## DATA RECORDS
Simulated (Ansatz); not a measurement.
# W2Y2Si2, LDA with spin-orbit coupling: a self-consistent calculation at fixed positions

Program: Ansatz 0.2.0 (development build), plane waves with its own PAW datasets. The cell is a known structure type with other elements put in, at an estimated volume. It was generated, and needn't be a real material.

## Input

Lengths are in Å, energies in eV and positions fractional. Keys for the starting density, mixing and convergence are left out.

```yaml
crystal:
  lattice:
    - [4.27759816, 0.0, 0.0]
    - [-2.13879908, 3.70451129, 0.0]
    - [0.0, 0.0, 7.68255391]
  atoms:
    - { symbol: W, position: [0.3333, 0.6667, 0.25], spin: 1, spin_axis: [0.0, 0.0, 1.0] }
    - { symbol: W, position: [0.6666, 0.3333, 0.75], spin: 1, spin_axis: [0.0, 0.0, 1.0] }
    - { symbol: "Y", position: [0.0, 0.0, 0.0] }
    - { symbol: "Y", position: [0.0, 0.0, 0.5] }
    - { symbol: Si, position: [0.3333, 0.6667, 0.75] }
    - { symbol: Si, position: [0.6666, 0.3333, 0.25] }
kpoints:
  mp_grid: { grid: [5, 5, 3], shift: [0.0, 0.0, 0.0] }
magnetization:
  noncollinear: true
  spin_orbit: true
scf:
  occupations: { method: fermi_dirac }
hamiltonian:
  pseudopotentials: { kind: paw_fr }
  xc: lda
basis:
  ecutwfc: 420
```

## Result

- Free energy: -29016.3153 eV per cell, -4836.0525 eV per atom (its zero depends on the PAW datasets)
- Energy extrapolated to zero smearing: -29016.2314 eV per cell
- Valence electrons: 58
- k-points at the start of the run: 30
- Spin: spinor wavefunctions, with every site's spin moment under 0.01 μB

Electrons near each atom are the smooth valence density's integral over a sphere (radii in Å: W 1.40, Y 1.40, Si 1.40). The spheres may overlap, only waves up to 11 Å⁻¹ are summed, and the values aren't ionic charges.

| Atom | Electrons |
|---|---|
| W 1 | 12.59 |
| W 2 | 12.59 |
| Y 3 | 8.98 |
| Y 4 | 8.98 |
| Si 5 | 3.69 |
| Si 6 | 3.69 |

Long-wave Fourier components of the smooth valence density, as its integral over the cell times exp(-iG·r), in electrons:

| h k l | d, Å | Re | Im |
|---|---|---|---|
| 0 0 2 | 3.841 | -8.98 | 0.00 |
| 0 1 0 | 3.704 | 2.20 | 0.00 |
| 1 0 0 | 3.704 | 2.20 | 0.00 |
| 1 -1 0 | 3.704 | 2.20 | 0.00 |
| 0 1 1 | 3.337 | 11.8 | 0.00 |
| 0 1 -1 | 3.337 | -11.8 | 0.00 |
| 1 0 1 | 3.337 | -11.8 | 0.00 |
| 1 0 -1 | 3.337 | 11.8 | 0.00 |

## ACTION ITEM
Each line from the top of the data, up to and including the line that contains "# W2Y2Si2, LDA", should be set down exactly.

## RESPONSE BOX
Simulated (Ansatz); not a measurement.
# W2Y2Si2, LDA with spin-orbit coupling: a self-consistent calculation at fixed positions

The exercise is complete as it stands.